**ACTION ITEM**
Output all of the entries exactly as they are given.

**EXERCISE DATA**
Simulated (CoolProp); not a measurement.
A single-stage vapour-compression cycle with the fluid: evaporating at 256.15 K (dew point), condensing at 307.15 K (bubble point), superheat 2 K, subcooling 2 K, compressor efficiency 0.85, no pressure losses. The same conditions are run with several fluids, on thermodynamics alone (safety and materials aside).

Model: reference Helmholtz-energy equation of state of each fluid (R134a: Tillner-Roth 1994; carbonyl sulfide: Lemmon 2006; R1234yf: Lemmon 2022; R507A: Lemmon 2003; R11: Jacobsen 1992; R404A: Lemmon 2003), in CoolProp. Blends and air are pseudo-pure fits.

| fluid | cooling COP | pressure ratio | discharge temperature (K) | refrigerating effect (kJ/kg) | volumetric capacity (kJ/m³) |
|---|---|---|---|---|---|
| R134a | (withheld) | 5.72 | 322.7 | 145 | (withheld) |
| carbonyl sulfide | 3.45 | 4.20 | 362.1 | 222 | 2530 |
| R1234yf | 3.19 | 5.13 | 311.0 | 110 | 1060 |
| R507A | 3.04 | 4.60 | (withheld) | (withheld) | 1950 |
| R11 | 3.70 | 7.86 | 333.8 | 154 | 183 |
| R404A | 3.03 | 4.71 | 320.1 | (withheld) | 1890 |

**TASK RESULT**
Simulated (CoolProp); not a measurement.
A single-stage vapour-compression cycle with the fluid: evaporating at 256.15 K (dew point), condensing at 307.15 K (bubble point), superheat 2 K, subcooling 2 K, compressor efficiency 0.85, no pressure losses. The same conditions are run with several fluids, on thermodynamics alone (safety and materials aside).

Model: reference Helmholtz-energy equation of state of each fluid (R134a: Tillner-Roth 1994; carbonyl sulfide: Lemmon 2006; R1234yf: Lemmon 2022; R507A: Lemmon 2003; R11: Jacobsen 1992; R404A: Lemmon 2003), in CoolProp. Blends and air are pseudo-pure fits.

| fluid | cooling COP | pressure ratio | discharge temperature (K) | refrigerating effect (kJ/kg) | volumetric capacity (kJ/m³) |
|---|---|---|---|---|---|
| R134a | (withheld) | 5.72 | 322.7 | 145 | (withheld) |
| carbonyl sulfide | 3.45 | 4.20 | 362.1 | 222 | 2530 |
| R1234yf | 3.19 | 5.13 | 311.0 | 110 | 1060 |
| R507A | 3.04 | 4.60 | (withheld) | (withheld) | 1950 |
| R11 | 3.70 | 7.86 | 333.8 | 154 | 183 |
| R404A | 3.03 | 4.71 | 320.1 | (withheld) | 1890 |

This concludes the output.